Required action: The line containing "The start was" marks the end; copy exactly all lines from the start of the material up to and including it.

*** Begin section ***

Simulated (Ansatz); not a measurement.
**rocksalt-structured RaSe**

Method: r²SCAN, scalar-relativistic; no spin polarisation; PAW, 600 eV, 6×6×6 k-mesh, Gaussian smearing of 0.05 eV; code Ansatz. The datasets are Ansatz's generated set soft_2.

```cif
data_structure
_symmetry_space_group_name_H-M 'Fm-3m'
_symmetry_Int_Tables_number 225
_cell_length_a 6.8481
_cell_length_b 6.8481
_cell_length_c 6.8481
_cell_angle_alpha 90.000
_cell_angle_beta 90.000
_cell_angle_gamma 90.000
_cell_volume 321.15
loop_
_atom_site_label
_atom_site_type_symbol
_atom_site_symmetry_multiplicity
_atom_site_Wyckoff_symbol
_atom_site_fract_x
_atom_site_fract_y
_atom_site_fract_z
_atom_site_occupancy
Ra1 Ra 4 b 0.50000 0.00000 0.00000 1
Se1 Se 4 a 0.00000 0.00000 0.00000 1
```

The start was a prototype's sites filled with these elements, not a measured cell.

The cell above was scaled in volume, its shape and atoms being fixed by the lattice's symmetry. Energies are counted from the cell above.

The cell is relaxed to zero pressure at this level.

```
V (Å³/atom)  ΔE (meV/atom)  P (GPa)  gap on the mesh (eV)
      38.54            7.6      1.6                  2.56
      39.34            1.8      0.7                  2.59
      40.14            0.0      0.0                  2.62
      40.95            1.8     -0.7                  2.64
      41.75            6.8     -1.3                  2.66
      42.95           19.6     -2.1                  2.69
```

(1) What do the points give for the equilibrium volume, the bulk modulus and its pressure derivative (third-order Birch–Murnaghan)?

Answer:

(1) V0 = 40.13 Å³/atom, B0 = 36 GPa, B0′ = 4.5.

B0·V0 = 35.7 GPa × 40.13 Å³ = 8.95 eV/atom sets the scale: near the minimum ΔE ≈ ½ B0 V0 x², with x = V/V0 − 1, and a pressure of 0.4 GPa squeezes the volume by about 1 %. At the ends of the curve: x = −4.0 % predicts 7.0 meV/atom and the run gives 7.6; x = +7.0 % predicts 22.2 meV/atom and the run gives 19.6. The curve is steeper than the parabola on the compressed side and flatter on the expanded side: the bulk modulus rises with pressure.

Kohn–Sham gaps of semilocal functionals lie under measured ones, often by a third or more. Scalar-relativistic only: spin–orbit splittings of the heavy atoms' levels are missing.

*** End section ***

Your solution:
Simulated (Ansatz); not a measurement.
**rocksalt-structured RaSe**

Method: r²SCAN, scalar-relativistic; no spin polarisation; PAW, 600 eV, 6×6×6 k-mesh, Gaussian smearing of 0.05 eV; code Ansatz. The datasets are Ansatz's generated set soft_2.

```cif
data_structure
_symmetry_space_group_name_H-M 'Fm-3m'
_symmetry_Int_Tables_number 225
_cell_length_a 6.8481
_cell_length_b 6.8481
_cell_length_c 6.8481
_cell_angle_alpha 90.000
_cell_angle_beta 90.000
_cell_angle_gamma 90.000
_cell_volume 321.15
loop_
_atom_site_label
_atom_site_type_symbol
_atom_site_symmetry_multiplicity
_atom_site_Wyckoff_symbol
_atom_site_fract_x
_atom_site_fract_y
_atom_site_fract_z
_atom_site_occupancy
Ra1 Ra 4 b 0.50000 0.00000 0.00000 1
Se1 Se 4 a 0.00000 0.00000 0.00000 1
```

The start was a prototype's sites filled with these elements, not a measured cell.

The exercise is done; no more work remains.